## Required action
Return each entry exactly, so that nothing in the data differs from the original.

## Supplied data

○ ○ ○

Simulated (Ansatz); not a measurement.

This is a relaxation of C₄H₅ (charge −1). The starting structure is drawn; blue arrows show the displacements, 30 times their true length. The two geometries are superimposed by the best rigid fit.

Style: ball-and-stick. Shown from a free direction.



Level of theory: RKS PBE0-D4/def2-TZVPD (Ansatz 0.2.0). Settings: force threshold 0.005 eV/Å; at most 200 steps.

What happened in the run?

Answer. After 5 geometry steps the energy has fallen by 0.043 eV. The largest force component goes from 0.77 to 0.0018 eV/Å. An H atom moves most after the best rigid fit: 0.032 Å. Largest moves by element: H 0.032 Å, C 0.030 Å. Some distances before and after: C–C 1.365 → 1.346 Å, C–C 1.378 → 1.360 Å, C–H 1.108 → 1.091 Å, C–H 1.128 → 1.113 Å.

○ ○ ○

## Exercise output
Simulated (Ansatz); not a measurement.

This is a relaxation of C₄H₅ (charge −1). The starting structure is drawn; blue arrows show the displacements, 30 times their true length. The two geometries are superimposed by the best rigid fit.

Style: ball-and-stick. Shown from a free direction.



Level of theory: RKS PBE0-D4/def2-TZVPD (Ansatz 0.2.0). Settings: force threshold 0.005 eV/Å; at most 200 steps.

What happened in the run?

Answer. After 5 geometry steps the energy has fallen by 0.043 eV. The largest force component goes from 0.77 to 0.0018 eV/Å. An H atom moves most after the best rigid fit: 0.032 Å. Largest moves by element: H 0.032 Å, C 0.030 Å. Some distances before and after: C–C 1.365 → 1.346 Å, C–C 1.378 → 1.360 Å, C–H 1.108 → 1.091 Å, C–H 1.128 → 1.113 Å.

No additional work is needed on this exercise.